═════ RAW DATA ═════
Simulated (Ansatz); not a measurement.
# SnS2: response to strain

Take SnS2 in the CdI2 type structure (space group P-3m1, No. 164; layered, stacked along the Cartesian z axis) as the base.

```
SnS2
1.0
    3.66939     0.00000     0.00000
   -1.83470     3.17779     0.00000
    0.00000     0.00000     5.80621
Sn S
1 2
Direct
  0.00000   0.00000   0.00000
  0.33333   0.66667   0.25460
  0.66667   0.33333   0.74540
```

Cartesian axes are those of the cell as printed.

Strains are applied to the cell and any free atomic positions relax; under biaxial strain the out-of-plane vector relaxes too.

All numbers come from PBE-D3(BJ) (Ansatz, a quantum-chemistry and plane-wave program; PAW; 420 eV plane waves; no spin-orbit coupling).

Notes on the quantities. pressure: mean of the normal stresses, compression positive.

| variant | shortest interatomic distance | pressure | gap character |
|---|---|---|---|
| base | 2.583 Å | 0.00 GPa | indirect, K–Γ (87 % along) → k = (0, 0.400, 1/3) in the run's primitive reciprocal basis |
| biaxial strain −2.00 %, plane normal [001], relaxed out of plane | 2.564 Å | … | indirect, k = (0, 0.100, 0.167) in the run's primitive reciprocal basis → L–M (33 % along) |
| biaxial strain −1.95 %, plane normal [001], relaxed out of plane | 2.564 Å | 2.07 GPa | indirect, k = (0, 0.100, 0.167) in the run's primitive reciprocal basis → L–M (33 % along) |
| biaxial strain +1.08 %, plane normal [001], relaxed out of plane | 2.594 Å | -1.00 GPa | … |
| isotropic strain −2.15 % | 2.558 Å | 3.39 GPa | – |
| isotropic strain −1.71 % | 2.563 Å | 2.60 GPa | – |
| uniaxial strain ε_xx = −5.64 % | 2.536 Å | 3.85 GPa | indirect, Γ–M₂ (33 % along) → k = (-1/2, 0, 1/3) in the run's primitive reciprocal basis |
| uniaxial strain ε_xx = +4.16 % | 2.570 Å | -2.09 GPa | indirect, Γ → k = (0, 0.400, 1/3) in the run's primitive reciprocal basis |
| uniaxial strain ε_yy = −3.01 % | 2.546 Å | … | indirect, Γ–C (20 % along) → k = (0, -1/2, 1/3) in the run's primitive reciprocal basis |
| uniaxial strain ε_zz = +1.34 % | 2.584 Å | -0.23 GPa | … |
═════

- _ASSIGNED TASK_
Take the entries above and copy them exactly from the first line through the line with "3.39 GPa | – |"; leave out every line after it.

- _EXERCISE RESULT_
Simulated (Ansatz); not a measurement.
# SnS2: response to strain

Take SnS2 in the CdI2 type structure (space group P-3m1, No. 164; layered, stacked along the Cartesian z axis) as the base.

```
SnS2
1.0
    3.66939     0.00000     0.00000
   -1.83470     3.17779     0.00000
    0.00000     0.00000     5.80621
Sn S
1 2
Direct
  0.00000   0.00000   0.00000
  0.33333   0.66667   0.25460
  0.66667   0.33333   0.74540
```

Cartesian axes are those of the cell as printed.

Strains are applied to the cell and any free atomic positions relax; under biaxial strain the out-of-plane vector relaxes too.

All numbers come from PBE-D3(BJ) (Ansatz, a quantum-chemistry and plane-wave program; PAW; 420 eV plane waves; no spin-orbit coupling).

Notes on the quantities. pressure: mean of the normal stresses, compression positive.

| variant | shortest interatomic distance | pressure | gap character |
|---|---|---|---|
| base | 2.583 Å | 0.00 GPa | indirect, K–Γ (87 % along) → k = (0, 0.400, 1/3) in the run's primitive reciprocal basis |
| biaxial strain −2.00 %, plane normal [001], relaxed out of plane | 2.564 Å | … | indirect, k = (0, 0.100, 0.167) in the run's primitive reciprocal basis → L–M (33 % along) |
| biaxial strain −1.95 %, plane normal [001], relaxed out of plane | 2.564 Å | 2.07 GPa | indirect, k = (0, 0.100, 0.167) in the run's primitive reciprocal basis → L–M (33 % along) |
| biaxial strain +1.08 %, plane normal [001], relaxed out of plane | 2.594 Å | -1.00 GPa | … |
| isotropic strain −2.15 % | 2.558 Å | 3.39 GPa | – |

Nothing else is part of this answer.